• _RECORD EXTRACTS_:
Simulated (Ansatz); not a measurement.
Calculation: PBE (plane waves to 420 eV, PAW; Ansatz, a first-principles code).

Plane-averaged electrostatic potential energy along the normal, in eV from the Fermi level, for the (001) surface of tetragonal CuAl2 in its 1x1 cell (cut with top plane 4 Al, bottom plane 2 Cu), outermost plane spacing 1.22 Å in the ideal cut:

• _ACTION ITEM_: Nothing added, nothing dropped: copy the data above.

• _RESPONSE BOX_:
Simulated (Ansatz); not a measurement.
Calculation: PBE (plane waves to 420 eV, PAW; Ansatz, a first-principles code).

Plane-averaged electrostatic potential energy along the normal, in eV from the Fermi level, for the (001) surface of tetragonal CuAl2 in its 1x1 cell (cut with top plane 4 Al, bottom plane 2 Cu), outermost plane spacing 1.22 Å in the ideal cut:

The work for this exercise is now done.